Task item -
Line by line, reproduce exactly the beginning of the listing below, ending with the line that contains "# TaF₅: relaxation step by step" and adding nothing.

# # #

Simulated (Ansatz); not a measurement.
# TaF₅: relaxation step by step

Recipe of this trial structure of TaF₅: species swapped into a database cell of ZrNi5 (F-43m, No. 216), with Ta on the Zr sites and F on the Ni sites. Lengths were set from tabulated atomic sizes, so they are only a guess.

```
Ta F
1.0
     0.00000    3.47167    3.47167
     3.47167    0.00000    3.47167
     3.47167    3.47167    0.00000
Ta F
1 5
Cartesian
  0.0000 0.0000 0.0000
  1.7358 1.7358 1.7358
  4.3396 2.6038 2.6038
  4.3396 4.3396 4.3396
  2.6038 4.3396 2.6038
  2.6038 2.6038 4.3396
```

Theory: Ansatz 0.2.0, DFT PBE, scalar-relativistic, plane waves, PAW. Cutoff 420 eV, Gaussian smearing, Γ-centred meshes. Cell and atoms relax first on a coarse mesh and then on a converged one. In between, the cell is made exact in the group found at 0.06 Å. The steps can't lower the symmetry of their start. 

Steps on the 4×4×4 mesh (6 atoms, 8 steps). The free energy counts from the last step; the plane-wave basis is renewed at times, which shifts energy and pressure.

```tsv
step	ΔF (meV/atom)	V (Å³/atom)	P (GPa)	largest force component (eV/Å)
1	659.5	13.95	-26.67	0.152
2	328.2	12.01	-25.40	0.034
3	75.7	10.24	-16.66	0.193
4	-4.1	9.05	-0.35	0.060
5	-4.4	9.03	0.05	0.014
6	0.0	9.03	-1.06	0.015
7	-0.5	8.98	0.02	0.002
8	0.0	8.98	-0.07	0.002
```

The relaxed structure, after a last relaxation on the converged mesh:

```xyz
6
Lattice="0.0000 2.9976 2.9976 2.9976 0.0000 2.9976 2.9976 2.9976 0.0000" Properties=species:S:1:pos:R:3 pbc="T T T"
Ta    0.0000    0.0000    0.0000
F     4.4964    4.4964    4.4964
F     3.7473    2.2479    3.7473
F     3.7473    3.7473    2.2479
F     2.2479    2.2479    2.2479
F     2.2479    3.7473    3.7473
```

# # #

Task solution -
Simulated (Ansatz); not a measurement.
# TaF₅: relaxation step by step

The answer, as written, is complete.